Once you find the line containing "Calculated with Ansatz" in the data below, copy it and each following line exactly, up to and including the line containing "### Step 1. The starting structure", and nothing else.

* * * * * * * * *

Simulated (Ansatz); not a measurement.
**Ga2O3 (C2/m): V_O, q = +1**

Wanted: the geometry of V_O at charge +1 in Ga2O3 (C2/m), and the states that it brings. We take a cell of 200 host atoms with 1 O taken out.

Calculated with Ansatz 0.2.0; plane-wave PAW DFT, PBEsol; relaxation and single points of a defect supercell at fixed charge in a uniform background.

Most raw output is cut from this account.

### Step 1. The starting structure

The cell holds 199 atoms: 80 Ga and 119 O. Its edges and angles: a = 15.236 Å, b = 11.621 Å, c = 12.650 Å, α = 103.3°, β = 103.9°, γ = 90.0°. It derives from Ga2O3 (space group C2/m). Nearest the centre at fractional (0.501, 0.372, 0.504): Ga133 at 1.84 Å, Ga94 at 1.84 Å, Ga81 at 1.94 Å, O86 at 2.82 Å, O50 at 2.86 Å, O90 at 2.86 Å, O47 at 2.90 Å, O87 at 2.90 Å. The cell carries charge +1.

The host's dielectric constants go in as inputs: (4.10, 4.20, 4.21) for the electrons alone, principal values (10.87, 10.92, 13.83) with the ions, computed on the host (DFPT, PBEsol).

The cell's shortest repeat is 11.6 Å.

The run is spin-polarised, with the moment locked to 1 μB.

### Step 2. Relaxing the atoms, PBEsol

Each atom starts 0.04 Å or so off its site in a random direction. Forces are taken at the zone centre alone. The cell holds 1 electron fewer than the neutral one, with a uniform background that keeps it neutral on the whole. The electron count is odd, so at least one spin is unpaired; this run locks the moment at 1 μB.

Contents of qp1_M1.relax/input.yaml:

* * * * * * * * *

* [YOUR RESPONSE]
Calculated with Ansatz 0.2.0; plane-wave PAW DFT, PBEsol; relaxation and single points of a defect supercell at fixed charge in a uniform background.

Most raw output is cut from this account.

### Step 1. The starting structure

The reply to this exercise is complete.